**Task item:** Transcribe the data. Leave out nothing.

BEGIN Information given
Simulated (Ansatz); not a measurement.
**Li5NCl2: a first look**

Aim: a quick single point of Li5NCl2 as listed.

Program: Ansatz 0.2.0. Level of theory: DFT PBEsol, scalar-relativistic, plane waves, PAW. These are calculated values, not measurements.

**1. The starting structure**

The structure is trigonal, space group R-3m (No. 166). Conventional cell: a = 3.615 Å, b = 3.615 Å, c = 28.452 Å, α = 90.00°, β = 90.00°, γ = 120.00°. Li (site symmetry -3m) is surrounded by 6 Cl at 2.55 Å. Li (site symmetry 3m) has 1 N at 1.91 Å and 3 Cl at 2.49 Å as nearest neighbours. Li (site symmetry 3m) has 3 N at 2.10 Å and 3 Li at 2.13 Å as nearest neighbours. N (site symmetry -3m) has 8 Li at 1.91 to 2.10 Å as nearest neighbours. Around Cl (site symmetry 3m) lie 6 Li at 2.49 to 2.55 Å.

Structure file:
END Information given

**Response area:**
Simulated (Ansatz); not a measurement.
**Li5NCl2: a first look**

Aim: a quick single point of Li5NCl2 as listed.

Program: Ansatz 0.2.0. Level of theory: DFT PBEsol, scalar-relativistic, plane waves, PAW. These are calculated values, not measurements.

**1. The starting structure**

The structure is trigonal, space group R-3m (No. 166). Conventional cell: a = 3.615 Å, b = 3.615 Å, c = 28.452 Å, α = 90.00°, β = 90.00°, γ = 120.00°. Li (site symmetry -3m) is surrounded by 6 Cl at 2.55 Å. Li (site symmetry 3m) has 1 N at 1.91 Å and 3 Cl at 2.49 Å as nearest neighbours. Li (site symmetry 3m) has 3 N at 2.10 Å and 3 Li at 2.13 Å as nearest neighbours. N (site symmetry -3m) has 8 Li at 1.91 to 2.10 Å as nearest neighbours. Around Cl (site symmetry 3m) lie 6 Li at 2.49 to 2.55 Å.

Structure file:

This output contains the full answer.